REQUIRED ACTION
From the data below, retype exactly the lines starting with the one that contains "0.0000 | 0.9313 |" and ending with the one that contains "0.5000 | 0.9300 |", both included.

+---+

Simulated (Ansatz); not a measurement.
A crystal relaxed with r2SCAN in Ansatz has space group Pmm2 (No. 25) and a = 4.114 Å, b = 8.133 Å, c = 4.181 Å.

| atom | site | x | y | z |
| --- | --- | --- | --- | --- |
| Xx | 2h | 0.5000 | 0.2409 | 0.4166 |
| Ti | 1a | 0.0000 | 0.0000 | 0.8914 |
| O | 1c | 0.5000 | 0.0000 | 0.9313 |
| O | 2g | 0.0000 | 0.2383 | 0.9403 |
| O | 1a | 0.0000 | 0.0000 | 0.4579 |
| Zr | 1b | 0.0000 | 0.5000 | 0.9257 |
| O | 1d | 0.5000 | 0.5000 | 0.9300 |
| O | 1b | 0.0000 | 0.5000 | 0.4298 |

+---+

EXERCISE SOLUTION
| O | 1c | 0.5000 | 0.0000 | 0.9313 |
| O | 2g | 0.0000 | 0.2383 | 0.9403 |
| O | 1a | 0.0000 | 0.0000 | 0.4579 |
| Zr | 1b | 0.0000 | 0.5000 | 0.9257 |
| O | 1d | 0.5000 | 0.5000 | 0.9300 |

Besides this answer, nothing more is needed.